RECORD SET:
------
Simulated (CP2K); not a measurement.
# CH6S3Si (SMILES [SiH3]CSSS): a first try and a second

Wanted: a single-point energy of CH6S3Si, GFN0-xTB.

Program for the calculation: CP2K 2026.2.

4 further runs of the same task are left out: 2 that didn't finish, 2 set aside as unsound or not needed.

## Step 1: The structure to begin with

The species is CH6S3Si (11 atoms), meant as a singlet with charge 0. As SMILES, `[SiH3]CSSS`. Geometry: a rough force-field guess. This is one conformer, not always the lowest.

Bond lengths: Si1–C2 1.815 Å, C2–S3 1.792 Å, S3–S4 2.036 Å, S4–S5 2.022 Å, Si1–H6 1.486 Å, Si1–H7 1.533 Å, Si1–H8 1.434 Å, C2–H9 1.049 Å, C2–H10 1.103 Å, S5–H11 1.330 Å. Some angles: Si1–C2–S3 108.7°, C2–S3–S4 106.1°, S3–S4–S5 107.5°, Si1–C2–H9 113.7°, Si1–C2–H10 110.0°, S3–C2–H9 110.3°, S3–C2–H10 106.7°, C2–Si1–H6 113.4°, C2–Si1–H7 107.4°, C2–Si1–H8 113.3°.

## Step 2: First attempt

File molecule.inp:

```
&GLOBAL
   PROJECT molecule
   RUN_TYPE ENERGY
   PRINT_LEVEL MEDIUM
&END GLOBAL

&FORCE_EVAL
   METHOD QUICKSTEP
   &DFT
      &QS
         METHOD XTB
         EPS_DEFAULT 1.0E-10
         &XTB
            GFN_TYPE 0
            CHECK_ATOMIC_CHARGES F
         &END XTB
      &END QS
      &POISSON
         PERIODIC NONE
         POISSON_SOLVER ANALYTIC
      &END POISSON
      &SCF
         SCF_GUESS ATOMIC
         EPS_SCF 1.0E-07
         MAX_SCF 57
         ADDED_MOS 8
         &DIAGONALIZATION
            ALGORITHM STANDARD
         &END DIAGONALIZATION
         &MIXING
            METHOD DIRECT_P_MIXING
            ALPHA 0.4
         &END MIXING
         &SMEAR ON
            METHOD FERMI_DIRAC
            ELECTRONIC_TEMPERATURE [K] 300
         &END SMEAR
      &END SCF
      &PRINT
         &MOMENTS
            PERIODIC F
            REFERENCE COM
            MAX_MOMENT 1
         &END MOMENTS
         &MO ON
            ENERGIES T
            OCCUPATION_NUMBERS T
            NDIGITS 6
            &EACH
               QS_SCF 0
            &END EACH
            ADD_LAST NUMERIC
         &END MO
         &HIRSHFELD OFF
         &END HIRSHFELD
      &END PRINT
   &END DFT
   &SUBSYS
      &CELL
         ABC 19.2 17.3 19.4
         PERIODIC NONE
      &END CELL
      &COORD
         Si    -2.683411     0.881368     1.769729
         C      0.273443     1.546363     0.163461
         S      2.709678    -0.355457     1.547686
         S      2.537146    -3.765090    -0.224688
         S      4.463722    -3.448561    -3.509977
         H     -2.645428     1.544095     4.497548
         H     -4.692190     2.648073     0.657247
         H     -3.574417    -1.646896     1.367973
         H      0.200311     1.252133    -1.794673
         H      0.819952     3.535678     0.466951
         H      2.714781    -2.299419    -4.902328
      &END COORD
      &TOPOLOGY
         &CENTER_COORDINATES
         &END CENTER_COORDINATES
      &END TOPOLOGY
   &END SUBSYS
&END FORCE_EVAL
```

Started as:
------

REQUIRED ACTION: Restate word for word the entries above from the line with "4 further runs" through the line with "The species is", inclusive, leaving out everything else.

PROBLEM SOLUTION:
4 further runs of the same task are left out: 2 that didn't finish, 2 set aside as unsound or not needed.

## Step 1: The structure to begin with

The species is CH6S3Si (11 atoms), meant as a singlet with charge 0. As SMILES, `[SiH3]CSSS`. Geometry: a rough force-field guess. This is one conformer, not always the lowest.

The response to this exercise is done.